Assignment: Write out again, please, the records below from the first line to the line holding "Answer: A. It", inclusive, and nothing else.

Available data:
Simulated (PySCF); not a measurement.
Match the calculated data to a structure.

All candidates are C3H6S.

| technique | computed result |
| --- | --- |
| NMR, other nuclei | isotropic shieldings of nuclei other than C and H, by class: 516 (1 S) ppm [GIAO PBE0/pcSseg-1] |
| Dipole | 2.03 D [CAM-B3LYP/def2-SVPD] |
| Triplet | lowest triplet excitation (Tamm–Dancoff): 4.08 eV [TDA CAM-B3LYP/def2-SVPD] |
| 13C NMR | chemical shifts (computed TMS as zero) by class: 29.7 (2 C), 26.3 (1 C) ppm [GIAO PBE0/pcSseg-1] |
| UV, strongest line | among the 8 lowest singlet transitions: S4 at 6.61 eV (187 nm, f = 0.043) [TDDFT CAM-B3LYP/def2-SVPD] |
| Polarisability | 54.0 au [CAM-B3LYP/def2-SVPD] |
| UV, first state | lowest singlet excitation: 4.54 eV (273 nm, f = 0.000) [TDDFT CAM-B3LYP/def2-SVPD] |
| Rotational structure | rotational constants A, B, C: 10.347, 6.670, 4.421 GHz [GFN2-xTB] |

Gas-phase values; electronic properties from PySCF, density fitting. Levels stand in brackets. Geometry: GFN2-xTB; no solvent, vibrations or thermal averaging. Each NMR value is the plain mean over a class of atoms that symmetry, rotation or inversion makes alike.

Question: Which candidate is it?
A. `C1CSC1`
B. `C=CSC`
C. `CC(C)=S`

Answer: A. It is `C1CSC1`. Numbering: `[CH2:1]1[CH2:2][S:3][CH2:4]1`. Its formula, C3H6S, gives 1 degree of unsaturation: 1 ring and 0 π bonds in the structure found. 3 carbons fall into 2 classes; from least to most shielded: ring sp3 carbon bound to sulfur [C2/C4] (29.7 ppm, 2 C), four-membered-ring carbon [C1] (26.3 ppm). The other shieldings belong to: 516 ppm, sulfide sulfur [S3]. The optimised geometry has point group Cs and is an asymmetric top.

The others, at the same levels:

Your solution:
Simulated (PySCF); not a measurement.
Match the calculated data to a structure.

All candidates are C3H6S.

| technique | computed result |
| --- | --- |
| NMR, other nuclei | isotropic shieldings of nuclei other than C and H, by class: 516 (1 S) ppm [GIAO PBE0/pcSseg-1] |
| Dipole | 2.03 D [CAM-B3LYP/def2-SVPD] |
| Triplet | lowest triplet excitation (Tamm–Dancoff): 4.08 eV [TDA CAM-B3LYP/def2-SVPD] |
| 13C NMR | chemical shifts (computed TMS as zero) by class: 29.7 (2 C), 26.3 (1 C) ppm [GIAO PBE0/pcSseg-1] |
| UV, strongest line | among the 8 lowest singlet transitions: S4 at 6.61 eV (187 nm, f = 0.043) [TDDFT CAM-B3LYP/def2-SVPD] |
| Polarisability | 54.0 au [CAM-B3LYP/def2-SVPD] |
| UV, first state | lowest singlet excitation: 4.54 eV (273 nm, f = 0.000) [TDDFT CAM-B3LYP/def2-SVPD] |
| Rotational structure | rotational constants A, B, C: 10.347, 6.670, 4.421 GHz [GFN2-xTB] |

Gas-phase values; electronic properties from PySCF, density fitting. Levels stand in brackets. Geometry: GFN2-xTB; no solvent, vibrations or thermal averaging. Each NMR value is the plain mean over a class of atoms that symmetry, rotation or inversion makes alike.

Question: Which candidate is it?
A. `C1CSC1`
B. `C=CSC`
C. `CC(C)=S`

Answer: A. It is `C1CSC1`. Numbering: `[CH2:1]1[CH2:2][S:3][CH2:4]1`. Its formula, C3H6S, gives 1 degree of unsaturation: 1 ring and 0 π bonds in the structure found. 3 carbons fall into 2 classes; from least to most shielded: ring sp3 carbon bound to sulfur [C2/C4] (29.7 ppm, 2 C), four-membered-ring carbon [C1] (26.3 ppm). The other shieldings belong to: 516 ppm, sulfide sulfur [S3]. The optimised geometry has point group Cs and is an asymmetric top.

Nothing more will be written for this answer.